----------------------------------------

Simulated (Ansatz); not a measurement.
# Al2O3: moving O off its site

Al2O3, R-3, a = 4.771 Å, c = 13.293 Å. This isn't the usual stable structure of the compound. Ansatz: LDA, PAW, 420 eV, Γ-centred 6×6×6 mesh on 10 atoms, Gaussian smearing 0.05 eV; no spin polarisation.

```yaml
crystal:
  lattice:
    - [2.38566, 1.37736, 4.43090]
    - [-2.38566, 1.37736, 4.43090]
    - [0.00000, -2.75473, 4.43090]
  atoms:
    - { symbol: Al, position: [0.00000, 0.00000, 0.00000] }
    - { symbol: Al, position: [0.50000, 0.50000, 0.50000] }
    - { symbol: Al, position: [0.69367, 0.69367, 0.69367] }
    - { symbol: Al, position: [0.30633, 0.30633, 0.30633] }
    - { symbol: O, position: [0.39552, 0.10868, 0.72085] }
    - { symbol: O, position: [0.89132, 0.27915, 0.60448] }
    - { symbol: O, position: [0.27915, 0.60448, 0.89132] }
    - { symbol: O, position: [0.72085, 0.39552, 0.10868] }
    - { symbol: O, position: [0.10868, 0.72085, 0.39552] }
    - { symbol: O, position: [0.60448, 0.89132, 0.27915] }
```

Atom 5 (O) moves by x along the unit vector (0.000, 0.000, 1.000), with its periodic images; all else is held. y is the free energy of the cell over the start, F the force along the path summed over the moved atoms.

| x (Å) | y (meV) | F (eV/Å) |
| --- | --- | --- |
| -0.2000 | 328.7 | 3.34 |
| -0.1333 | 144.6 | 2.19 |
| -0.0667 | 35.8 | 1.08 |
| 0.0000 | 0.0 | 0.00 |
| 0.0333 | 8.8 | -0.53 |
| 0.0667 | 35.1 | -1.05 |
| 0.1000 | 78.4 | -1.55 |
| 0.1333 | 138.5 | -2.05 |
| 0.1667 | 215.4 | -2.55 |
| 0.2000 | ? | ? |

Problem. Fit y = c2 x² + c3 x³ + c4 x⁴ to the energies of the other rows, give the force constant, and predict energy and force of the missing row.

----------------------------------------

Required action -
Give again, word for word, the records from their first line to the one with "8.8 | -0.53 |", and leave out all else.

Your solution -
Simulated (Ansatz); not a measurement.
# Al2O3: moving O off its site

Al2O3, R-3, a = 4.771 Å, c = 13.293 Å. This isn't the usual stable structure of the compound. Ansatz: LDA, PAW, 420 eV, Γ-centred 6×6×6 mesh on 10 atoms, Gaussian smearing 0.05 eV; no spin polarisation.

```yaml
crystal:
  lattice:
    - [2.38566, 1.37736, 4.43090]
    - [-2.38566, 1.37736, 4.43090]
    - [0.00000, -2.75473, 4.43090]
  atoms:
    - { symbol: Al, position: [0.00000, 0.00000, 0.00000] }
    - { symbol: Al, position: [0.50000, 0.50000, 0.50000] }
    - { symbol: Al, position: [0.69367, 0.69367, 0.69367] }
    - { symbol: Al, position: [0.30633, 0.30633, 0.30633] }
    - { symbol: O, position: [0.39552, 0.10868, 0.72085] }
    - { symbol: O, position: [0.89132, 0.27915, 0.60448] }
    - { symbol: O, position: [0.27915, 0.60448, 0.89132] }
    - { symbol: O, position: [0.72085, 0.39552, 0.10868] }
    - { symbol: O, position: [0.10868, 0.72085, 0.39552] }
    - { symbol: O, position: [0.60448, 0.89132, 0.27915] }
```

Atom 5 (O) moves by x along the unit vector (0.000, 0.000, 1.000), with its periodic images; all else is held. y is the free energy of the cell over the start, F the force along the path summed over the moved atoms.

| x (Å) | y (meV) | F (eV/Å) |
| --- | --- | --- |
| -0.2000 | 328.7 | 3.34 |
| -0.1333 | 144.6 | 2.19 |
| -0.0667 | 35.8 | 1.08 |
| 0.0000 | 0.0 | 0.00 |
| 0.0333 | 8.8 | -0.53 |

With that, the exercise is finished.